#### Assigned task:
Write out the lines from the top of the material through the line with "## Step 5: Single", exactly and with nothing added.

#### Data under study:
▼▼▼

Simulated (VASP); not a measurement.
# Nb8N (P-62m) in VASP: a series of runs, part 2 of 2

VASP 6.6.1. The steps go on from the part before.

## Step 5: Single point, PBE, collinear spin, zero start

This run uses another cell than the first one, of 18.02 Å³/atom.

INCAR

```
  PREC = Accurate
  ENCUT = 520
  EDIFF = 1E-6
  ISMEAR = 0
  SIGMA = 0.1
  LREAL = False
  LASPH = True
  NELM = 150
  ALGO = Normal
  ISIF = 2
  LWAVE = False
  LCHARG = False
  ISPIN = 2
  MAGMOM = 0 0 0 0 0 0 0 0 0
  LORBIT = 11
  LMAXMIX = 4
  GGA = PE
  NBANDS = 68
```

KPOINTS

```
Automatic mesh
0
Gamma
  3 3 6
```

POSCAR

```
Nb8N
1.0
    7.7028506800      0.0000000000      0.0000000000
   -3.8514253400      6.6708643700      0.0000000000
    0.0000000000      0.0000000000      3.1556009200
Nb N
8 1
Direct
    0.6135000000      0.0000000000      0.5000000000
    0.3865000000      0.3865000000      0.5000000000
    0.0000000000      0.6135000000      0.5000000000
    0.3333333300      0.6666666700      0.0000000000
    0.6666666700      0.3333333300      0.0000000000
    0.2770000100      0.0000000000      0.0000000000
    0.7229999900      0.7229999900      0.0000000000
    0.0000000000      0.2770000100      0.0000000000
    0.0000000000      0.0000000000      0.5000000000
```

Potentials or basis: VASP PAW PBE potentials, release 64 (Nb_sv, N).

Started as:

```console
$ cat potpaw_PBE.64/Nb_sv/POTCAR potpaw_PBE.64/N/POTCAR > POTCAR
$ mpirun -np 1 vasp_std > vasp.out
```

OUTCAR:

▲▲▲

#### Task solution:
Simulated (VASP); not a measurement.
# Nb8N (P-62m) in VASP: a series of runs, part 2 of 2

VASP 6.6.1. The steps go on from the part before.

## Step 5: Single point, PBE, collinear spin, zero start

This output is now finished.